▶ [Brief]: Please give the listing underneath again, exactly as shown.

▶ [Data for review]:
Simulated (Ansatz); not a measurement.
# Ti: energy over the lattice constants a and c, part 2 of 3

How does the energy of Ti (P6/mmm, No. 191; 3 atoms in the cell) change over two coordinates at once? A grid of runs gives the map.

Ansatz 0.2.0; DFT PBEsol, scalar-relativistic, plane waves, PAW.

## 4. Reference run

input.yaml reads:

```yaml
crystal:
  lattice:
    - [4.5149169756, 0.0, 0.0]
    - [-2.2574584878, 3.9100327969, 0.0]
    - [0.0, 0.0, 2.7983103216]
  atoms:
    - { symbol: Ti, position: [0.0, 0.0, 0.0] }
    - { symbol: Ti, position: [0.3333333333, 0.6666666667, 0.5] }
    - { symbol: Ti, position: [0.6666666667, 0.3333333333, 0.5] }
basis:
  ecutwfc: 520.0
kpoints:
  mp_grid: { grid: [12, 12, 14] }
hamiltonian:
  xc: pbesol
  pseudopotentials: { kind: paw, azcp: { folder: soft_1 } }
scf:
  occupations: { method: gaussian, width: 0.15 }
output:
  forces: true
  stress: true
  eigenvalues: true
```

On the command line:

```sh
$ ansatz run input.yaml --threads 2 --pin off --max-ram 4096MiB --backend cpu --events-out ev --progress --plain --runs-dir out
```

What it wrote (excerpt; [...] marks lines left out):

▶ [Response box]:
Simulated (Ansatz); not a measurement.
# Ti: energy over the lattice constants a and c, part 2 of 3

How does the energy of Ti (P6/mmm, No. 191; 3 atoms in the cell) change over two coordinates at once? A grid of runs gives the map.

Ansatz 0.2.0; DFT PBEsol, scalar-relativistic, plane waves, PAW.

## 4. Reference run

input.yaml reads:

```yaml
crystal:
  lattice:
    - [4.5149169756, 0.0, 0.0]
    - [-2.2574584878, 3.9100327969, 0.0]
    - [0.0, 0.0, 2.7983103216]
  atoms:
    - { symbol: Ti, position: [0.0, 0.0, 0.0] }
    - { symbol: Ti, position: [0.3333333333, 0.6666666667, 0.5] }
    - { symbol: Ti, position: [0.6666666667, 0.3333333333, 0.5] }
basis:
  ecutwfc: 520.0
kpoints:
  mp_grid: { grid: [12, 12, 14] }
hamiltonian:
  xc: pbesol
  pseudopotentials: { kind: paw, azcp: { folder: soft_1 } }
scf:
  occupations: { method: gaussian, width: 0.15 }
output:
  forces: true
  stress: true
  eigenvalues: true
```

On the command line:

```sh
$ ansatz run input.yaml --threads 2 --pin off --max-ram 4096MiB --backend cpu --events-out ev --progress --plain --runs-dir out
```

What it wrote (excerpt; [...] marks lines left out):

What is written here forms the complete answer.